(ACTIVITY) The lines to be extracted run from the start of the listing through the line containing "The unchanged cell is at 4.27 GPa."; copy them exactly and nothing else.

Start of Block
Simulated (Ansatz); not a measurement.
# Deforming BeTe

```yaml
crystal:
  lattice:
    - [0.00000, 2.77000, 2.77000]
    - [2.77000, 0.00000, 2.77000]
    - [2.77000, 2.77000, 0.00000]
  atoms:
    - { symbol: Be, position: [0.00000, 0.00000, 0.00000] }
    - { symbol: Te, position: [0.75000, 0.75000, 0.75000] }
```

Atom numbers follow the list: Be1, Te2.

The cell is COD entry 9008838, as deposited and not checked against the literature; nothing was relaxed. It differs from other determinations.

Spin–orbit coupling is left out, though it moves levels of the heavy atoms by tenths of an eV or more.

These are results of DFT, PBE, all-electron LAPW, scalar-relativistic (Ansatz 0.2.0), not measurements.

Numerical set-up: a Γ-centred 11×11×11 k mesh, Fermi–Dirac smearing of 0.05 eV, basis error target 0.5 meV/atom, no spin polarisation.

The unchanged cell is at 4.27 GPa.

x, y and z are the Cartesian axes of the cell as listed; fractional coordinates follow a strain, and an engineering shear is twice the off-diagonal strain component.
End of Block

(TASK ANSWER)
Simulated (Ansatz); not a measurement.
# Deforming BeTe

```yaml
crystal:
  lattice:
    - [0.00000, 2.77000, 2.77000]
    - [2.77000, 0.00000, 2.77000]
    - [2.77000, 2.77000, 0.00000]
  atoms:
    - { symbol: Be, position: [0.00000, 0.00000, 0.00000] }
    - { symbol: Te, position: [0.75000, 0.75000, 0.75000] }
```

Atom numbers follow the list: Be1, Te2.

The cell is COD entry 9008838, as deposited and not checked against the literature; nothing was relaxed. It differs from other determinations.

Spin–orbit coupling is left out, though it moves levels of the heavy atoms by tenths of an eV or more.

These are results of DFT, PBE, all-electron LAPW, scalar-relativistic (Ansatz 0.2.0), not measurements.

Numerical set-up: a Γ-centred 11×11×11 k mesh, Fermi–Dirac smearing of 0.05 eV, basis error target 0.5 meV/atom, no spin polarisation.

The unchanged cell is at 4.27 GPa.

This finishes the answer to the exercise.